- Recorded data -
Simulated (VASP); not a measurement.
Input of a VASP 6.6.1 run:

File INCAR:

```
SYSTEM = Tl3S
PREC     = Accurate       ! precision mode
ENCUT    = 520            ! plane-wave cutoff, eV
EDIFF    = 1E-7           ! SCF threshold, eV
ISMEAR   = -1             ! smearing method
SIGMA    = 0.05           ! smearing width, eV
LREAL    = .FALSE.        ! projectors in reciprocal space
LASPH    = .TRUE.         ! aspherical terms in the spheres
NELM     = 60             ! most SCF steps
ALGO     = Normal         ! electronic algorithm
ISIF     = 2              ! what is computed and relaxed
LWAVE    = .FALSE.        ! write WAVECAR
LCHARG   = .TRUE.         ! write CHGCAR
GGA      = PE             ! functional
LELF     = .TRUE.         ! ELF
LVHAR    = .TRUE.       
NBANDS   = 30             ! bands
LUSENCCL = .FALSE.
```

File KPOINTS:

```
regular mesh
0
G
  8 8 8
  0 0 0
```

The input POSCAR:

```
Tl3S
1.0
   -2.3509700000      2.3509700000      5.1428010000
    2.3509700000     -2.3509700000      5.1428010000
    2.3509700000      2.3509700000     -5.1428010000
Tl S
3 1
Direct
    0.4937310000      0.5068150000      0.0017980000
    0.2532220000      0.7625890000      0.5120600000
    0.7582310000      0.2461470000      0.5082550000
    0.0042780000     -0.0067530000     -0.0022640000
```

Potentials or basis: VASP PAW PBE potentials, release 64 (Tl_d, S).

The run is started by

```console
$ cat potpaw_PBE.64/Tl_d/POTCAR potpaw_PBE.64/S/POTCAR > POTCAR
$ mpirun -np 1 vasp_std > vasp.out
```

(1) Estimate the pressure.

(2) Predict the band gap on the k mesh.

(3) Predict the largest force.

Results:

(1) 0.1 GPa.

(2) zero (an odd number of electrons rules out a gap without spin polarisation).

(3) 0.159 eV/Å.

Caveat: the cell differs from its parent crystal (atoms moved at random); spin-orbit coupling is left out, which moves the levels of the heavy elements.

- Exercise -
Repeat the material word for word from its opening line up to and including the line containing "(1) 0.1 GPa.".

- Exercise answer -
Simulated (VASP); not a measurement.
Input of a VASP 6.6.1 run:

File INCAR:

```
SYSTEM = Tl3S
PREC     = Accurate       ! precision mode
ENCUT    = 520            ! plane-wave cutoff, eV
EDIFF    = 1E-7           ! SCF threshold, eV
ISMEAR   = -1             ! smearing method
SIGMA    = 0.05           ! smearing width, eV
LREAL    = .FALSE.        ! projectors in reciprocal space
LASPH    = .TRUE.         ! aspherical terms in the spheres
NELM     = 60             ! most SCF steps
ALGO     = Normal         ! electronic algorithm
ISIF     = 2              ! what is computed and relaxed
LWAVE    = .FALSE.        ! write WAVECAR
LCHARG   = .TRUE.         ! write CHGCAR
GGA      = PE             ! functional
LELF     = .TRUE.         ! ELF
LVHAR    = .TRUE.       
NBANDS   = 30             ! bands
LUSENCCL = .FALSE.
```

File KPOINTS:

```
regular mesh
0
G
  8 8 8
  0 0 0
```

The input POSCAR:

```
Tl3S
1.0
   -2.3509700000      2.3509700000      5.1428010000
    2.3509700000     -2.3509700000      5.1428010000
    2.3509700000      2.3509700000     -5.1428010000
Tl S
3 1
Direct
    0.4937310000      0.5068150000      0.0017980000
    0.2532220000      0.7625890000      0.5120600000
    0.7582310000      0.2461470000      0.5082550000
    0.0042780000     -0.0067530000     -0.0022640000
```

Potentials or basis: VASP PAW PBE potentials, release 64 (Tl_d, S).

The run is started by

```console
$ cat potpaw_PBE.64/Tl_d/POTCAR potpaw_PBE.64/S/POTCAR > POTCAR
$ mpirun -np 1 vasp_std > vasp.out
```

(1) Estimate the pressure.

(2) Predict the band gap on the k mesh.

(3) Predict the largest force.

Results:

(1) 0.1 GPa.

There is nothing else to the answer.